*Assignment:*
Return the data in full, exactly as it was written.

Data shown below:

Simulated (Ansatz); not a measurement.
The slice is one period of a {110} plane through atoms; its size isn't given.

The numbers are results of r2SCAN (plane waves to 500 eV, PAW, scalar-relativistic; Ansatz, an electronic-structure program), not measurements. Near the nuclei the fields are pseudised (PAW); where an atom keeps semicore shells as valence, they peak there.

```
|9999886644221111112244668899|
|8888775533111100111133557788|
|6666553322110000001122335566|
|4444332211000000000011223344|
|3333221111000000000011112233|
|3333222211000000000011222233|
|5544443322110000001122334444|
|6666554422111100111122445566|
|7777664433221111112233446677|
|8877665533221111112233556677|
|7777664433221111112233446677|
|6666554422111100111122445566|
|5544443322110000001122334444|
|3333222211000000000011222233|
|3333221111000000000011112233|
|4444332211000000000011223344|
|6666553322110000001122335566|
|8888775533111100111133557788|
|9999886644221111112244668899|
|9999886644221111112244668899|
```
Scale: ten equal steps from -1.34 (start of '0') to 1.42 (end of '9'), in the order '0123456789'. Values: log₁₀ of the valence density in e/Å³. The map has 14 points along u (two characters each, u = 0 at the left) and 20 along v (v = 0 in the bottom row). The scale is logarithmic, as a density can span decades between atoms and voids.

End of Data shown.

*Written solution:*
Simulated (Ansatz); not a measurement.
The slice is one period of a {110} plane through atoms; its size isn't given.

The numbers are results of r2SCAN (plane waves to 500 eV, PAW, scalar-relativistic; Ansatz, an electronic-structure program), not measurements. Near the nuclei the fields are pseudised (PAW); where an atom keeps semicore shells as valence, they peak there.

```
|9999886644221111112244668899|
|8888775533111100111133557788|
|6666553322110000001122335566|
|4444332211000000000011223344|
|3333221111000000000011112233|
|3333222211000000000011222233|
|5544443322110000001122334444|
|6666554422111100111122445566|
|7777664433221111112233446677|
|8877665533221111112233556677|
|7777664433221111112233446677|
|6666554422111100111122445566|
|5544443322110000001122334444|
|3333222211000000000011222233|
|3333221111000000000011112233|
|4444332211000000000011223344|
|6666553322110000001122335566|
|8888775533111100111133557788|
|9999886644221111112244668899|
|9999886644221111112244668899|
```
Scale: ten equal steps from -1.34 (start of '0') to 1.42 (end of '9'), in the order '0123456789'. Values: log₁₀ of the valence density in e/Å³. The map has 14 points along u (two characters each, u = 0 at the left) and 20 along v (v = 0 in the bottom row). The scale is logarithmic, as a density can span decades between atoms and voids.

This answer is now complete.